- [DATA TO EXAMINE]:
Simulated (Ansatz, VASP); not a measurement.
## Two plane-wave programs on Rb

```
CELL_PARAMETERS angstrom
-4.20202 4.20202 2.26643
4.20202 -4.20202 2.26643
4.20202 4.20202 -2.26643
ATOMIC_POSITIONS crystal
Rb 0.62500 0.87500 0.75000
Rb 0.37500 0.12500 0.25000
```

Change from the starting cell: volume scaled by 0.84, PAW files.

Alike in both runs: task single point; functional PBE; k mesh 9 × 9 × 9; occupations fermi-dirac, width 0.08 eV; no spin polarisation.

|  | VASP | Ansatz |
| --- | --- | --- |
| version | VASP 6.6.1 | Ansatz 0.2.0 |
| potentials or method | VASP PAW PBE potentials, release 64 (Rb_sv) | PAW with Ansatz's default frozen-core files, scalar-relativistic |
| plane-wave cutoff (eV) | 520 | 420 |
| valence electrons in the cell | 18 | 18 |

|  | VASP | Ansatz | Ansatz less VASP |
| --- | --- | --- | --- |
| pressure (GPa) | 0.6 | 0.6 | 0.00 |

- [ACTION ITEM]: Quote in full each line from the top of the records above through the line with "files, scalar-relativistic |"; stop after that line.

- [TASK ANSWER]:
Simulated (Ansatz, VASP); not a measurement.
## Two plane-wave programs on Rb

```
CELL_PARAMETERS angstrom
-4.20202 4.20202 2.26643
4.20202 -4.20202 2.26643
4.20202 4.20202 -2.26643
ATOMIC_POSITIONS crystal
Rb 0.62500 0.87500 0.75000
Rb 0.37500 0.12500 0.25000
```

Change from the starting cell: volume scaled by 0.84, PAW files.

Alike in both runs: task single point; functional PBE; k mesh 9 × 9 × 9; occupations fermi-dirac, width 0.08 eV; no spin polarisation.

|  | VASP | Ansatz |
| --- | --- | --- |
| version | VASP 6.6.1 | Ansatz 0.2.0 |
| potentials or method | VASP PAW PBE potentials, release 64 (Rb_sv) | PAW with Ansatz's default frozen-core files, scalar-relativistic |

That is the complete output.